* [WORK REQUEST]: Lines from the beginning of the data through the line containing "Only levels that" are to be copied exactly, with no other line included.

+++ RECORD EXCERPTS

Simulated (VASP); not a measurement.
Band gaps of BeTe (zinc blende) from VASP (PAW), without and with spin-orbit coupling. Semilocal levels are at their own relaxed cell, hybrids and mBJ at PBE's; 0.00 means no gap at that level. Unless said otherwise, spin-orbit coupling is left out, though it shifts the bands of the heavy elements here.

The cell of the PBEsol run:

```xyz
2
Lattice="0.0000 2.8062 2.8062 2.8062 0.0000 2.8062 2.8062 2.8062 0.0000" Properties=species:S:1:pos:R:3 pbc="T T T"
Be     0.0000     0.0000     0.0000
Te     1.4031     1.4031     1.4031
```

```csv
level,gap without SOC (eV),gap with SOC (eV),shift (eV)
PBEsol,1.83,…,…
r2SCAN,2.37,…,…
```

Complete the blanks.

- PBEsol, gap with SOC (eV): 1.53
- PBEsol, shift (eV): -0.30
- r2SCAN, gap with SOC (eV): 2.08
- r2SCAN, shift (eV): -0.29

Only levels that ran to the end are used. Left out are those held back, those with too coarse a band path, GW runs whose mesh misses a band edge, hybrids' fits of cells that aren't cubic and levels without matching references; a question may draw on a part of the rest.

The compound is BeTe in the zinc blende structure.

++++++

* [TASK SOLUTION]:
Simulated (VASP); not a measurement.
Band gaps of BeTe (zinc blende) from VASP (PAW), without and with spin-orbit coupling. Semilocal levels are at their own relaxed cell, hybrids and mBJ at PBE's; 0.00 means no gap at that level. Unless said otherwise, spin-orbit coupling is left out, though it shifts the bands of the heavy elements here.

The cell of the PBEsol run:

```xyz
2
Lattice="0.0000 2.8062 2.8062 2.8062 0.0000 2.8062 2.8062 2.8062 0.0000" Properties=species:S:1:pos:R:3 pbc="T T T"
Be     0.0000     0.0000     0.0000
Te     1.4031     1.4031     1.4031
```

```csv
level,gap without SOC (eV),gap with SOC (eV),shift (eV)
PBEsol,1.83,…,…
r2SCAN,2.37,…,…
```

Complete the blanks.

- PBEsol, gap with SOC (eV): 1.53
- PBEsol, shift (eV): -0.30
- r2SCAN, gap with SOC (eV): 2.08
- r2SCAN, shift (eV): -0.29

Only levels that ran to the end are used. Left out are those held back, those with too coarse a band path, GW runs whose mesh misses a band edge, hybrids' fits of cells that aren't cubic and levels without matching references; a question may draw on a part of the rest.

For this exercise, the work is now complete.